*** Opening of ENTRIES SUPPLIED ***

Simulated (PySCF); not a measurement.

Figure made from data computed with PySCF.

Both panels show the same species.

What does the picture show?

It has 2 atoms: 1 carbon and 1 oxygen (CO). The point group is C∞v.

*** Close of ENTRIES SUPPLIED ***

ACTIVITY:
Within the data above, the lines from the one with "Both panels show the same species." to the one with "What does the picture show?" must be repeated exactly; no other line belongs in the answer.

RESPONSE BOX:
Both panels show the same species.

What does the picture show?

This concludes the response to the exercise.